=== Data to examine ===

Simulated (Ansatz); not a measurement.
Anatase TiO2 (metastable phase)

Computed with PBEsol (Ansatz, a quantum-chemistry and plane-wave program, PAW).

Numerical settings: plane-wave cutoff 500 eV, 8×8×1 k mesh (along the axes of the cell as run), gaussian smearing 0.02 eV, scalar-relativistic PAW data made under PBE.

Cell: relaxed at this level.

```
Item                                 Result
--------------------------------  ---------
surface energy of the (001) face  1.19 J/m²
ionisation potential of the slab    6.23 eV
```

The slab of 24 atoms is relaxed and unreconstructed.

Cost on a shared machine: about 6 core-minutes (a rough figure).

===

Work instruction. In the listing above, find the line with "Cell: relaxed at this level." and the line with "The slab of"; output exactly those lines and all lines between them.

Written answer.
Cell: relaxed at this level.

```
Item                                 Result
--------------------------------  ---------
surface energy of the (001) face  1.19 J/m²
ionisation potential of the slab    6.23 eV
```

The slab of 24 atoms is relaxed and unreconstructed.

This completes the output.